WORK REQUEST
Extract the first line through the line containing "24 atoms, charge" from the listing below, exactly as written.

====== MATERIAL PROVIDED ======
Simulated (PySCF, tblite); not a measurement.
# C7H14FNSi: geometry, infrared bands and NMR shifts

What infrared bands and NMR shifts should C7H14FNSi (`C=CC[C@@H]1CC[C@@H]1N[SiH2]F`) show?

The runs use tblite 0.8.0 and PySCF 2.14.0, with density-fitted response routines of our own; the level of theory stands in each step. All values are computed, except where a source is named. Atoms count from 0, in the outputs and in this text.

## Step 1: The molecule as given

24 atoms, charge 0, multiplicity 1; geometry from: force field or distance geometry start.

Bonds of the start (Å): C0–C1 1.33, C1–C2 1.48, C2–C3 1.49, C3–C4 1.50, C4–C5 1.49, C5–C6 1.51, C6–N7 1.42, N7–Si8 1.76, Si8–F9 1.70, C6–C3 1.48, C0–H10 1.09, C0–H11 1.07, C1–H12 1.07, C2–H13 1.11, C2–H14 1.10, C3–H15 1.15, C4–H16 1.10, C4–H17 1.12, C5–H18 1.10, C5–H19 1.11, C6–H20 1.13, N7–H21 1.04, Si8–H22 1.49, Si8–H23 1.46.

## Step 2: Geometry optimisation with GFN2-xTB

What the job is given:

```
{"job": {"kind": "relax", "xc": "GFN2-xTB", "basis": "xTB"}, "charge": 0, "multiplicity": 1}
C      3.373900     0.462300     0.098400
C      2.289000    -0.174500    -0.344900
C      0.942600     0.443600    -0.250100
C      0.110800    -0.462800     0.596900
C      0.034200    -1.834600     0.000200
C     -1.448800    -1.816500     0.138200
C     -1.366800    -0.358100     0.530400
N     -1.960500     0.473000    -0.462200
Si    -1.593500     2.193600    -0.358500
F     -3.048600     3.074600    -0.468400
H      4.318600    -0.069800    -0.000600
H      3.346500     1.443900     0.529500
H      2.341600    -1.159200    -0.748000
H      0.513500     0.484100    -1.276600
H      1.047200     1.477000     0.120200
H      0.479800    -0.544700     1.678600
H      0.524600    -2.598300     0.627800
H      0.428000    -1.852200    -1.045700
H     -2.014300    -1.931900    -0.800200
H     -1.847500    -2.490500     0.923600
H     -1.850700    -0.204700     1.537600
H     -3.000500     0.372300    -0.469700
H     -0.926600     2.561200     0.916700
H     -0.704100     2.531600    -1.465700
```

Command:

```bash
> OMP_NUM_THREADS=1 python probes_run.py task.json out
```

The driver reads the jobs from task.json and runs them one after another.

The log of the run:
======

WRITTEN RESPONSE
Simulated (PySCF, tblite); not a measurement.
# C7H14FNSi: geometry, infrared bands and NMR shifts

What infrared bands and NMR shifts should C7H14FNSi (`C=CC[C@@H]1CC[C@@H]1N[SiH2]F`) show?

The runs use tblite 0.8.0 and PySCF 2.14.0, with density-fitted response routines of our own; the level of theory stands in each step. All values are computed, except where a source is named. Atoms count from 0, in the outputs and in this text.

## Step 1: The molecule as given

24 atoms, charge 0, multiplicity 1; geometry from: force field or distance geometry start.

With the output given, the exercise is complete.